Action item: Return precisely the opening lines of the listing below, ending with the line that contains "Method of the".

-*-*-
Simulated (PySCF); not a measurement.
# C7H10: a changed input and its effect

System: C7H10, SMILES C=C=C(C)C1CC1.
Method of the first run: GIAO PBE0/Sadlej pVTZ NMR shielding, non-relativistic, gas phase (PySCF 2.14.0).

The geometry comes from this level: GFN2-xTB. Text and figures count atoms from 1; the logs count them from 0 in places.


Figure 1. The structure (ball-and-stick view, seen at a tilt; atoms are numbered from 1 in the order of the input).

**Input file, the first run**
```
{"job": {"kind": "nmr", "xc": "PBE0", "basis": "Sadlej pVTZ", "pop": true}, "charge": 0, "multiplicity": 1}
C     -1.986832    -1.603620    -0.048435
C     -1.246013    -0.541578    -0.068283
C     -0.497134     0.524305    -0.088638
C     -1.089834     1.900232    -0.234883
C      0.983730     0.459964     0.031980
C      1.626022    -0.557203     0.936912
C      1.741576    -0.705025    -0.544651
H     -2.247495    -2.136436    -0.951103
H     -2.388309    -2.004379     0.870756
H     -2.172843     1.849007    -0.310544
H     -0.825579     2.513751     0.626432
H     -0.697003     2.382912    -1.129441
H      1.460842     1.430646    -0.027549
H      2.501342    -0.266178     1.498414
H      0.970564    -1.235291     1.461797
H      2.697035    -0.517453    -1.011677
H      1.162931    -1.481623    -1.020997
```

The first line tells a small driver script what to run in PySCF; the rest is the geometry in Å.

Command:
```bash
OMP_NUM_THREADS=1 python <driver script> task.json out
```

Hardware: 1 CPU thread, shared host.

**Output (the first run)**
-*-*-

Your solution:
Simulated (PySCF); not a measurement.
# C7H10: a changed input and its effect

System: C7H10, SMILES C=C=C(C)C1CC1.
Method of the first run: GIAO PBE0/Sadlej pVTZ NMR shielding, non-relativistic, gas phase (PySCF 2.14.0).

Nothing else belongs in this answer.